◆ TASK ITEM:
Leave every entry as it is and write the data out in full.

◆ THE DATA:
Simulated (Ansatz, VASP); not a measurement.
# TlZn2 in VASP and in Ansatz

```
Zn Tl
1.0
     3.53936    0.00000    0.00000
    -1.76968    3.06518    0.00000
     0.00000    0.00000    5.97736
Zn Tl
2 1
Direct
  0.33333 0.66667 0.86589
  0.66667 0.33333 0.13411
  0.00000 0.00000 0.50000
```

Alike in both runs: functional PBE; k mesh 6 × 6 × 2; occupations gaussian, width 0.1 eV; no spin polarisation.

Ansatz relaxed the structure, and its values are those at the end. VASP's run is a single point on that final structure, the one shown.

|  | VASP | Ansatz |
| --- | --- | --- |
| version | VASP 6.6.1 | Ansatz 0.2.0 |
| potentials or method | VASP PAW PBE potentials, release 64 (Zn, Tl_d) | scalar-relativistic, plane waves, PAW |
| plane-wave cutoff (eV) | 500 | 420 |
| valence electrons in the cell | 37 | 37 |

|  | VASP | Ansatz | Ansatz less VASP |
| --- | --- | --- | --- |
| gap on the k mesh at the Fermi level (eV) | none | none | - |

◆ ANSWER BOX:
Simulated (Ansatz, VASP); not a measurement.
# TlZn2 in VASP and in Ansatz

```
Zn Tl
1.0
     3.53936    0.00000    0.00000
    -1.76968    3.06518    0.00000
     0.00000    0.00000    5.97736
Zn Tl
2 1
Direct
  0.33333 0.66667 0.86589
  0.66667 0.33333 0.13411
  0.00000 0.00000 0.50000
```

Alike in both runs: functional PBE; k mesh 6 × 6 × 2; occupations gaussian, width 0.1 eV; no spin polarisation.

Ansatz relaxed the structure, and its values are those at the end. VASP's run is a single point on that final structure, the one shown.

|  | VASP | Ansatz |
| --- | --- | --- |
| version | VASP 6.6.1 | Ansatz 0.2.0 |
| potentials or method | VASP PAW PBE potentials, release 64 (Zn, Tl_d) | scalar-relativistic, plane waves, PAW |
| plane-wave cutoff (eV) | 500 | 420 |
| valence electrons in the cell | 37 | 37 |

|  | VASP | Ansatz | Ansatz less VASP |
| --- | --- | --- | --- |
| gap on the k mesh at the Fermi level (eV) | none | none | - |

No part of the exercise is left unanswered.